+ + + + + + +

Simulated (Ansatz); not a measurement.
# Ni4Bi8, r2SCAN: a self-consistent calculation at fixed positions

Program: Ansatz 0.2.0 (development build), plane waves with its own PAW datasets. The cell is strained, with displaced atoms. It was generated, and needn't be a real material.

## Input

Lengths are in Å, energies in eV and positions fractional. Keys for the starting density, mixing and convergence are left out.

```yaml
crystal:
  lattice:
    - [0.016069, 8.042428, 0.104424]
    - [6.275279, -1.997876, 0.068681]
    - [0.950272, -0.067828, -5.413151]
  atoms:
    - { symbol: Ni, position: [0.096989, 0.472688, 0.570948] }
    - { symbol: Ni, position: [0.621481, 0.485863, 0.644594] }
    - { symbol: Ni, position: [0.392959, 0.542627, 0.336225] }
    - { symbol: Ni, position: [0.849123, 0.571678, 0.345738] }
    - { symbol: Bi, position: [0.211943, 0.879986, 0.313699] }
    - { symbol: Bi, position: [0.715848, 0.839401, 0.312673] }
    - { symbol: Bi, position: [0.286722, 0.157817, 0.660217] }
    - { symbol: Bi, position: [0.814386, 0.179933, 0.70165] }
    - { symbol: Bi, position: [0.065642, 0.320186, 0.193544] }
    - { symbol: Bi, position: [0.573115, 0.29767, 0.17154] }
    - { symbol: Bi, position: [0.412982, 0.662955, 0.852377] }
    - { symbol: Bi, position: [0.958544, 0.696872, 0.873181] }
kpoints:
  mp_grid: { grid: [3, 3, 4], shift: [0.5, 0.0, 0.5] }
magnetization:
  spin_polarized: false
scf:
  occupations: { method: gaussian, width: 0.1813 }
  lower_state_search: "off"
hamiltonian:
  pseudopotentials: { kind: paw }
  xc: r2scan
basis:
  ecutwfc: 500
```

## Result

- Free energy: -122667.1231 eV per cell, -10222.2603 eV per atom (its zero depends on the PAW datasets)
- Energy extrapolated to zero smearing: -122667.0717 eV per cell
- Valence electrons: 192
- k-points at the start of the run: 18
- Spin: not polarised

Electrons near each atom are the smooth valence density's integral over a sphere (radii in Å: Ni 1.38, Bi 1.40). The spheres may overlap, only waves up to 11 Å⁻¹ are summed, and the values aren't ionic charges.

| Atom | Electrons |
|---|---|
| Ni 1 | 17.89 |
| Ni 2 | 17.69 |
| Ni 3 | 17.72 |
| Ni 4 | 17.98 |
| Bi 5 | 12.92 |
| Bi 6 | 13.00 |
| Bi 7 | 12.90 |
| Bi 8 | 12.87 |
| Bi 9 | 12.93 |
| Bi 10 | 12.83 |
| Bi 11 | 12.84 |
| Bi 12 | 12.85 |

+ + + + + + +

Return, word for word, the lines of the data above from the line with "Electrons near each" through the line with "7 | 12.90 |", inclusive.

Electrons near each atom are the smooth valence density's integral over a sphere (radii in Å: Ni 1.38, Bi 1.40). The spheres may overlap, only waves up to 11 Å⁻¹ are summed, and the values aren't ionic charges.

| Atom | Electrons |
|---|---|
| Ni 1 | 17.89 |
| Ni 2 | 17.69 |
| Ni 3 | 17.72 |
| Ni 4 | 17.98 |
| Bi 5 | 12.92 |
| Bi 6 | 13.00 |
| Bi 7 | 12.90 |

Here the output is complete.